=== Data section ===
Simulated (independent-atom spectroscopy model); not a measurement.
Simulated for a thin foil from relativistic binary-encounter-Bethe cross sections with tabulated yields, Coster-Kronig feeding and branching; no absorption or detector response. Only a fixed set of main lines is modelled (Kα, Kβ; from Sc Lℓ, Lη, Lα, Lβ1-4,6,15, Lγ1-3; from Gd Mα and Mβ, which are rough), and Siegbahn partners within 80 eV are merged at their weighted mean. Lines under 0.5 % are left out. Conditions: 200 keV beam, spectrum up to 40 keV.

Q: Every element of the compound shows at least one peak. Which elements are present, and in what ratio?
===

Work order: Your job is to transcribe the listing exactly, line for line.

Written answer:
Simulated (independent-atom spectroscopy model); not a measurement.
Simulated for a thin foil from relativistic binary-encounter-Bethe cross sections with tabulated yields, Coster-Kronig feeding and branching; no absorption or detector response. Only a fixed set of main lines is modelled (Kα, Kβ; from Sc Lℓ, Lη, Lα, Lβ1-4,6,15, Lγ1-3; from Gd Mα and Mβ, which are rough), and Siegbahn partners within 80 eV are merged at their weighted mean. Lines under 0.5 % are left out. Conditions: 200 keV beam, spectrum up to 40 keV.

Q: Every element of the compound shows at least one peak. Which elements are present, and in what ratio?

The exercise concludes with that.